⁂

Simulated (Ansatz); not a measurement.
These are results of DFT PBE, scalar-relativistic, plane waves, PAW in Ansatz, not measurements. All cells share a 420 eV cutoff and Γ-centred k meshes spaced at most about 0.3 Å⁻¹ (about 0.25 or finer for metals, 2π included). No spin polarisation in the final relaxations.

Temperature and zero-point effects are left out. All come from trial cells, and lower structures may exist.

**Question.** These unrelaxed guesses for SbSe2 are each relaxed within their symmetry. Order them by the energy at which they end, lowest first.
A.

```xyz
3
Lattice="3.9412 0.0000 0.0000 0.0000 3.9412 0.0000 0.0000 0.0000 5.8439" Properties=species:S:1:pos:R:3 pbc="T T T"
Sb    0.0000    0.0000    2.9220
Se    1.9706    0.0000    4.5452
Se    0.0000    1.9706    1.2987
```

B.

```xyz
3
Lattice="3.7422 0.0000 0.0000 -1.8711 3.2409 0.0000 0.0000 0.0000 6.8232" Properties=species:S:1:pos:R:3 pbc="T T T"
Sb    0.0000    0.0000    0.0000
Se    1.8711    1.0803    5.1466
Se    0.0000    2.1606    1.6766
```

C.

⁂

Every line of the material should come back unchanged.

_ANSWER BOX_.
Simulated (Ansatz); not a measurement.
These are results of DFT PBE, scalar-relativistic, plane waves, PAW in Ansatz, not measurements. All cells share a 420 eV cutoff and Γ-centred k meshes spaced at most about 0.3 Å⁻¹ (about 0.25 or finer for metals, 2π included). No spin polarisation in the final relaxations.

Temperature and zero-point effects are left out. All come from trial cells, and lower structures may exist.

**Question.** These unrelaxed guesses for SbSe2 are each relaxed within their symmetry. Order them by the energy at which they end, lowest first.
A.

```xyz
3
Lattice="3.9412 0.0000 0.0000 0.0000 3.9412 0.0000 0.0000 0.0000 5.8439" Properties=species:S:1:pos:R:3 pbc="T T T"
Sb    0.0000    0.0000    2.9220
Se    1.9706    0.0000    4.5452
Se    0.0000    1.9706    1.2987
```

B.

```xyz
3
Lattice="3.7422 0.0000 0.0000 -1.8711 3.2409 0.0000 0.0000 0.0000 6.8232" Properties=species:S:1:pos:R:3 pbc="T T T"
Sb    0.0000    0.0000    0.0000
Se    1.8711    1.0803    5.1466
Se    0.0000    2.1606    1.6766
```

C.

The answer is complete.